_ _ _

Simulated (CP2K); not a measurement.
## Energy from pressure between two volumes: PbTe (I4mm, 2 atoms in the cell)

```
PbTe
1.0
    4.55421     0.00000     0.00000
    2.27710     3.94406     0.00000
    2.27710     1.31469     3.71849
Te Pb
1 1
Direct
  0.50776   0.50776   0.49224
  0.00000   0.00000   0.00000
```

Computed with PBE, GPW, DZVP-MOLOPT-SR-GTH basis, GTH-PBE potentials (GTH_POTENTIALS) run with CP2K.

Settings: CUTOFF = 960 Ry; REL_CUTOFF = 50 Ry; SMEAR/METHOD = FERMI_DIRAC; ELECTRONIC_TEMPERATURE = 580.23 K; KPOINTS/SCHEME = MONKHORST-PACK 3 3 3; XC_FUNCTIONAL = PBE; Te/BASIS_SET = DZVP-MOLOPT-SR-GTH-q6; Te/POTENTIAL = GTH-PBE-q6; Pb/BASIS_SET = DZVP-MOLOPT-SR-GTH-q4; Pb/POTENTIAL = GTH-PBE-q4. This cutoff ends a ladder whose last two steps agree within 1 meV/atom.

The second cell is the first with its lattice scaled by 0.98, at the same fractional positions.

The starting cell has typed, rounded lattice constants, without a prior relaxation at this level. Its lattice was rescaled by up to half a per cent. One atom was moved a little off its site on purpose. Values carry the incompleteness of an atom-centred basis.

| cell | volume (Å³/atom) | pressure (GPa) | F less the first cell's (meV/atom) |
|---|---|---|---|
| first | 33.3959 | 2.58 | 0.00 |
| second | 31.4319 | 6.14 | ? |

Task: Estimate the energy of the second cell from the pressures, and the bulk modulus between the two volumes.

_ _ _

» Required action
Up to and including the line with "Computed with PBE, GPW, DZVP-MOLOPT-SR-GTH", reproduce the material above exactly as it appears, starting from its first line.

» Response box
Simulated (CP2K); not a measurement.
## Energy from pressure between two volumes: PbTe (I4mm, 2 atoms in the cell)

```
PbTe
1.0
    4.55421     0.00000     0.00000
    2.27710     3.94406     0.00000
    2.27710     1.31469     3.71849
Te Pb
1 1
Direct
  0.50776   0.50776   0.49224
  0.00000   0.00000   0.00000
```

Computed with PBE, GPW, DZVP-MOLOPT-SR-GTH basis, GTH-PBE potentials (GTH_POTENTIALS) run with CP2K.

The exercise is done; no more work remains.